> **Material provided**
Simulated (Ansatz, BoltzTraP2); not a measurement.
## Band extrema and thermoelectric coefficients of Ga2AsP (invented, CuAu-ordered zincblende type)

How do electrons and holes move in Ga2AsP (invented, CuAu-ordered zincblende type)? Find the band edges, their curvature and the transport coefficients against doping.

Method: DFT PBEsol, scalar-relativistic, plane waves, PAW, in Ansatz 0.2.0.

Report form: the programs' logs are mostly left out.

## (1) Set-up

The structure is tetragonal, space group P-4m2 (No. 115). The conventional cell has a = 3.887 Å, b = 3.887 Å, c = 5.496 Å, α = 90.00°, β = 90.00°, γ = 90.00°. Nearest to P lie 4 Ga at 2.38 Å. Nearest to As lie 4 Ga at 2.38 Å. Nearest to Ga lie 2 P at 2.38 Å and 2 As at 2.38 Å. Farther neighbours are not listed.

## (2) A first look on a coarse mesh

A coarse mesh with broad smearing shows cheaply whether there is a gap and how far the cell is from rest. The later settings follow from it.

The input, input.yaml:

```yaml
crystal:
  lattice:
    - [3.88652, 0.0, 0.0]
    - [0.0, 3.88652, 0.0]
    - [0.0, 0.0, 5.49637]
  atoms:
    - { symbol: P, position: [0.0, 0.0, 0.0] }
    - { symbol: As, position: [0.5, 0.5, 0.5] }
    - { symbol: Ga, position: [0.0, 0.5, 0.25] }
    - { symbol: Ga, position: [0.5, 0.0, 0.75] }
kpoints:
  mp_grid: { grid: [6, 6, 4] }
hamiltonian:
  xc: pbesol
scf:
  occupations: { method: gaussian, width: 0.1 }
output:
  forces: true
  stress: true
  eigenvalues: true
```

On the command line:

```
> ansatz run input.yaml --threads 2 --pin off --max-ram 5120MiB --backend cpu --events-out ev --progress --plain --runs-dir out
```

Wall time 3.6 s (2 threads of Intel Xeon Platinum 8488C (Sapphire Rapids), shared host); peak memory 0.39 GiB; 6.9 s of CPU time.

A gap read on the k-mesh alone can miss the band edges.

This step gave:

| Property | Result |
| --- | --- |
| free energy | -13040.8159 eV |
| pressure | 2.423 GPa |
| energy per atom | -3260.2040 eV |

> **Exercise**
The expected response is the material above given again line by line, from its first line to the line holding "## (1) Set-up", inclusive.

> **Task response**
Simulated (Ansatz, BoltzTraP2); not a measurement.
## Band extrema and thermoelectric coefficients of Ga2AsP (invented, CuAu-ordered zincblende type)

How do electrons and holes move in Ga2AsP (invented, CuAu-ordered zincblende type)? Find the band edges, their curvature and the transport coefficients against doping.

Method: DFT PBEsol, scalar-relativistic, plane waves, PAW, in Ansatz 0.2.0.

Report form: the programs' logs are mostly left out.

## (1) Set-up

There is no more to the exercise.